◆ **EXTRACTED DATA**:
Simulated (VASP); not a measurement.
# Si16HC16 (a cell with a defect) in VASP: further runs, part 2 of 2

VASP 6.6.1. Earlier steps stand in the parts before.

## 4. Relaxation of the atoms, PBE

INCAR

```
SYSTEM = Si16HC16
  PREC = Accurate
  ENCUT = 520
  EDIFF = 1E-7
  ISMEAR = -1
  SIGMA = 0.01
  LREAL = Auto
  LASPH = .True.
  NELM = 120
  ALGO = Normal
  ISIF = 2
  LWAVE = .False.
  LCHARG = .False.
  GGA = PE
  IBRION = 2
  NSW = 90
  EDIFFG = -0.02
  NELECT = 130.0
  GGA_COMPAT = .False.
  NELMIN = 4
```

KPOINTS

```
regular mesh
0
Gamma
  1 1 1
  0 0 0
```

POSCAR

◆ **TASK ITEM**:
Would you return all of the data exactly as it stands above?

◆ **RESPONSE**:
Simulated (VASP); not a measurement.
# Si16HC16 (a cell with a defect) in VASP: further runs, part 2 of 2

VASP 6.6.1. Earlier steps stand in the parts before.

## 4. Relaxation of the atoms, PBE

INCAR

```
SYSTEM = Si16HC16
  PREC = Accurate
  ENCUT = 520
  EDIFF = 1E-7
  ISMEAR = -1
  SIGMA = 0.01
  LREAL = Auto
  LASPH = .True.
  NELM = 120
  ALGO = Normal
  ISIF = 2
  LWAVE = .False.
  LCHARG = .False.
  GGA = PE
  IBRION = 2
  NSW = 90
  EDIFFG = -0.02
  NELECT = 130.0
  GGA_COMPAT = .False.
  NELMIN = 4
```

KPOINTS

```
regular mesh
0
Gamma
  1 1 1
  0 0 0
```

POSCAR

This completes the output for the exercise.